### BRIEF
Exactly the lines from the start of the data below through the line containing "how much memory?" must be returned, and no others.

### STUDY MATERIAL
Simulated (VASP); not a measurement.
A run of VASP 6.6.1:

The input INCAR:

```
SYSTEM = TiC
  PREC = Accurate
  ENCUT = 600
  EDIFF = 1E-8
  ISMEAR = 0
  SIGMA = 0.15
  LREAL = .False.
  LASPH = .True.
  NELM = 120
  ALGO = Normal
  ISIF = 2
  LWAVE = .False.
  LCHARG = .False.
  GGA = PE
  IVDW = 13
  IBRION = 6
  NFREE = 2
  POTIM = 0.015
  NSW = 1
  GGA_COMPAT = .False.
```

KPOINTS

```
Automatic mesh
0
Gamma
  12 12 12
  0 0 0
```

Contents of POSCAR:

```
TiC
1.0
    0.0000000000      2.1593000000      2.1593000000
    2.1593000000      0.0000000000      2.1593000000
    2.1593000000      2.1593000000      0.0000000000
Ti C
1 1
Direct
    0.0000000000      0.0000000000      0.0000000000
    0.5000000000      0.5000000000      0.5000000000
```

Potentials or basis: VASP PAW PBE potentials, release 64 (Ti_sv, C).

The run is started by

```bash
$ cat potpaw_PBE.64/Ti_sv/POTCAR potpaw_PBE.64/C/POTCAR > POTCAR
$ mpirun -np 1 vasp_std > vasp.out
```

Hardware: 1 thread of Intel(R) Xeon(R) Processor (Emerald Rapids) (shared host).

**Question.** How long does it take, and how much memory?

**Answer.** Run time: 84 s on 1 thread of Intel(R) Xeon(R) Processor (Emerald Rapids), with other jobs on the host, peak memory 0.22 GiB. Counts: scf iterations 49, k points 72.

### EXPECTED ANSWER
Simulated (VASP); not a measurement.
A run of VASP 6.6.1:

The input INCAR:

```
SYSTEM = TiC
  PREC = Accurate
  ENCUT = 600
  EDIFF = 1E-8
  ISMEAR = 0
  SIGMA = 0.15
  LREAL = .False.
  LASPH = .True.
  NELM = 120
  ALGO = Normal
  ISIF = 2
  LWAVE = .False.
  LCHARG = .False.
  GGA = PE
  IVDW = 13
  IBRION = 6
  NFREE = 2
  POTIM = 0.015
  NSW = 1
  GGA_COMPAT = .False.
```

KPOINTS

```
Automatic mesh
0
Gamma
  12 12 12
  0 0 0
```

Contents of POSCAR:

```
TiC
1.0
    0.0000000000      2.1593000000      2.1593000000
    2.1593000000      0.0000000000      2.1593000000
    2.1593000000      2.1593000000      0.0000000000
Ti C
1 1
Direct
    0.0000000000      0.0000000000      0.0000000000
    0.5000000000      0.5000000000      0.5000000000
```

Potentials or basis: VASP PAW PBE potentials, release 64 (Ti_sv, C).

The run is started by

```bash
$ cat potpaw_PBE.64/Ti_sv/POTCAR potpaw_PBE.64/C/POTCAR > POTCAR
$ mpirun -np 1 vasp_std > vasp.out
```

Hardware: 1 thread of Intel(R) Xeon(R) Processor (Emerald Rapids) (shared host).

**Question.** How long does it take, and how much memory?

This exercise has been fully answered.